[Work instruction]
Write out the records once more, exactly as given.

┄┄┄┄┄┄

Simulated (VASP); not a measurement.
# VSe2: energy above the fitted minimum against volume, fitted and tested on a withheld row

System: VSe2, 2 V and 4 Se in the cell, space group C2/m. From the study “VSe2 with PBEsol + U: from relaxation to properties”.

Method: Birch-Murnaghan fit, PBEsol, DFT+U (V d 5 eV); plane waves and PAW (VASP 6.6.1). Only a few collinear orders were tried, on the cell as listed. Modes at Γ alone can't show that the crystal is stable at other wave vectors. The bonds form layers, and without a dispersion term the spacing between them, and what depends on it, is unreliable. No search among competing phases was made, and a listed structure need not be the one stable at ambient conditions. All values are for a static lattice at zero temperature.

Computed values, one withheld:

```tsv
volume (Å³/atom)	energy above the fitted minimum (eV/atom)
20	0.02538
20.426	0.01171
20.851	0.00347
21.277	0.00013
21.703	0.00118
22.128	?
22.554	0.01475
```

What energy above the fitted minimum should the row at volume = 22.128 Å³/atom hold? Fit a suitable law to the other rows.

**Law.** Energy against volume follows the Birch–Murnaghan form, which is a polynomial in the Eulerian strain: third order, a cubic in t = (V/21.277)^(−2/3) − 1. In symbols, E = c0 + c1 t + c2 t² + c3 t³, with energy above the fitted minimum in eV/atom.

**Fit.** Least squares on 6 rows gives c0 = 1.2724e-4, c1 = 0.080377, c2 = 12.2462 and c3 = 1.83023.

┄┄┄┄┄┄

[Answer section]
Simulated (VASP); not a measurement.
# VSe2: energy above the fitted minimum against volume, fitted and tested on a withheld row

System: VSe2, 2 V and 4 Se in the cell, space group C2/m. From the study “VSe2 with PBEsol + U: from relaxation to properties”.

Method: Birch-Murnaghan fit, PBEsol, DFT+U (V d 5 eV); plane waves and PAW (VASP 6.6.1). Only a few collinear orders were tried, on the cell as listed. Modes at Γ alone can't show that the crystal is stable at other wave vectors. The bonds form layers, and without a dispersion term the spacing between them, and what depends on it, is unreliable. No search among competing phases was made, and a listed structure need not be the one stable at ambient conditions. All values are for a static lattice at zero temperature.

Computed values, one withheld:

```tsv
volume (Å³/atom)	energy above the fitted minimum (eV/atom)
20	0.02538
20.426	0.01171
20.851	0.00347
21.277	0.00013
21.703	0.00118
22.128	?
22.554	0.01475
```

What energy above the fitted minimum should the row at volume = 22.128 Å³/atom hold? Fit a suitable law to the other rows.

**Law.** Energy against volume follows the Birch–Murnaghan form, which is a polynomial in the Eulerian strain: third order, a cubic in t = (V/21.277)^(−2/3) − 1. In symbols, E = c0 + c1 t + c2 t² + c3 t³, with energy above the fitted minimum in eV/atom.

**Fit.** Least squares on 6 rows gives c0 = 1.2724e-4, c1 = 0.080377, c2 = 12.2462 and c3 = 1.83023.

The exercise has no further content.